*** Information ***

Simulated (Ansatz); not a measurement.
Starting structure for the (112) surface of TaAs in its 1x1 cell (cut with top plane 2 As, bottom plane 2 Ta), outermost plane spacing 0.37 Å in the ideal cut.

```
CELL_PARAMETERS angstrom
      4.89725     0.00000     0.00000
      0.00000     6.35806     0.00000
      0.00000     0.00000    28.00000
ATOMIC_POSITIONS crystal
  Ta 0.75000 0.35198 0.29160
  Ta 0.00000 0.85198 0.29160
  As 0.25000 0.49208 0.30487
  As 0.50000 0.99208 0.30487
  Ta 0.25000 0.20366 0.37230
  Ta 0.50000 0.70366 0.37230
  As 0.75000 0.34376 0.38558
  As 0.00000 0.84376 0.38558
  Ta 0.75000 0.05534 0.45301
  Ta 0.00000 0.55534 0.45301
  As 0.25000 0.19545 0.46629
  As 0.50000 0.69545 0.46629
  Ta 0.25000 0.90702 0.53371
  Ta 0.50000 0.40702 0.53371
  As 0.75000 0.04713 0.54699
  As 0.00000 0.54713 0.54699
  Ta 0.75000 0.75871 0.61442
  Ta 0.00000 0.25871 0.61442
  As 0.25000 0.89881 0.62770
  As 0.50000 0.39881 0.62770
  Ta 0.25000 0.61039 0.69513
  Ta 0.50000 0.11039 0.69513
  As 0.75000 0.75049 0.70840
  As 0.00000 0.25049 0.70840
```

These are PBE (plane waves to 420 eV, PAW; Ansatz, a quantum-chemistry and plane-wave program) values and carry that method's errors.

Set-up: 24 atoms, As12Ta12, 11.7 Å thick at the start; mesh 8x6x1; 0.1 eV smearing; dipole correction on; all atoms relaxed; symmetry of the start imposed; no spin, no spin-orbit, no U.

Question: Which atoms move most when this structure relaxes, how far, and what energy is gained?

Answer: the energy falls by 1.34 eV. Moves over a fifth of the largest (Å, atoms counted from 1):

***

Requirement
The lines running from the start of the data through the one that contains "These are PBE" should be reproduced exactly, and only those.

Answer space
Simulated (Ansatz); not a measurement.
Starting structure for the (112) surface of TaAs in its 1x1 cell (cut with top plane 2 As, bottom plane 2 Ta), outermost plane spacing 0.37 Å in the ideal cut.

```
CELL_PARAMETERS angstrom
      4.89725     0.00000     0.00000
      0.00000     6.35806     0.00000
      0.00000     0.00000    28.00000
ATOMIC_POSITIONS crystal
  Ta 0.75000 0.35198 0.29160
  Ta 0.00000 0.85198 0.29160
  As 0.25000 0.49208 0.30487
  As 0.50000 0.99208 0.30487
  Ta 0.25000 0.20366 0.37230
  Ta 0.50000 0.70366 0.37230
  As 0.75000 0.34376 0.38558
  As 0.00000 0.84376 0.38558
  Ta 0.75000 0.05534 0.45301
  Ta 0.00000 0.55534 0.45301
  As 0.25000 0.19545 0.46629
  As 0.50000 0.69545 0.46629
  Ta 0.25000 0.90702 0.53371
  Ta 0.50000 0.40702 0.53371
  As 0.75000 0.04713 0.54699
  As 0.00000 0.54713 0.54699
  Ta 0.75000 0.75871 0.61442
  Ta 0.00000 0.25871 0.61442
  As 0.25000 0.89881 0.62770
  As 0.50000 0.39881 0.62770
  Ta 0.25000 0.61039 0.69513
  Ta 0.50000 0.11039 0.69513
  As 0.75000 0.75049 0.70840
  As 0.00000 0.25049 0.70840
```

These are PBE (plane waves to 420 eV, PAW; Ansatz, a quantum-chemistry and plane-wave program) values and carry that method's errors.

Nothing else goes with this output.